● **INFORMATION SUPPLIED**:
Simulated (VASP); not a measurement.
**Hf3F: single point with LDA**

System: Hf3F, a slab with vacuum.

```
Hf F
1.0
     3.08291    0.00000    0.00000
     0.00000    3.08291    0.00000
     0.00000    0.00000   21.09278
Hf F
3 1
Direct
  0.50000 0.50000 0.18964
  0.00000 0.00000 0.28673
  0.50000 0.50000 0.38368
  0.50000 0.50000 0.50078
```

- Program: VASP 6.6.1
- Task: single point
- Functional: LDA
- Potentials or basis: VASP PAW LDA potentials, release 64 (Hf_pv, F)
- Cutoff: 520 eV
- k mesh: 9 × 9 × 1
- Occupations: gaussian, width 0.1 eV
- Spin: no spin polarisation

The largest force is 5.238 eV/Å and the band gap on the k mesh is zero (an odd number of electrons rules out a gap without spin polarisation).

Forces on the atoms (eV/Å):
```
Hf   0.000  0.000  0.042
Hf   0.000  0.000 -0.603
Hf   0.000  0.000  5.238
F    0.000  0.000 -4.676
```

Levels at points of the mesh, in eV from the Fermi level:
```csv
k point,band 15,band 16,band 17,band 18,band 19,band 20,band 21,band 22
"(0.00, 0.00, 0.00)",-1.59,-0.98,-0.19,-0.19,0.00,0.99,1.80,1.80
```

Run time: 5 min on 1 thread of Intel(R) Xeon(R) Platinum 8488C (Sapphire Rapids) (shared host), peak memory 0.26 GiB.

● **WORK TASK**:
The full set of entries must be printed again without any alteration.

● **ANSWER AREA**:
Simulated (VASP); not a measurement.
**Hf3F: single point with LDA**

System: Hf3F, a slab with vacuum.

```
Hf F
1.0
     3.08291    0.00000    0.00000
     0.00000    3.08291    0.00000
     0.00000    0.00000   21.09278
Hf F
3 1
Direct
  0.50000 0.50000 0.18964
  0.00000 0.00000 0.28673
  0.50000 0.50000 0.38368
  0.50000 0.50000 0.50078
```

- Program: VASP 6.6.1
- Task: single point
- Functional: LDA
- Potentials or basis: VASP PAW LDA potentials, release 64 (Hf_pv, F)
- Cutoff: 520 eV
- k mesh: 9 × 9 × 1
- Occupations: gaussian, width 0.1 eV
- Spin: no spin polarisation

The largest force is 5.238 eV/Å and the band gap on the k mesh is zero (an odd number of electrons rules out a gap without spin polarisation).

Forces on the atoms (eV/Å):
```
Hf   0.000  0.000  0.042
Hf   0.000  0.000 -0.603
Hf   0.000  0.000  5.238
F    0.000  0.000 -4.676
```

Levels at points of the mesh, in eV from the Fermi level:
```csv
k point,band 15,band 16,band 17,band 18,band 19,band 20,band 21,band 22
"(0.00, 0.00, 0.00)",-1.59,-0.98,-0.19,-0.19,0.00,0.99,1.80,1.80
```

Run time: 5 min on 1 thread of Intel(R) Xeon(R) Platinum 8488C (Sapphire Rapids) (shared host), peak memory 0.26 GiB.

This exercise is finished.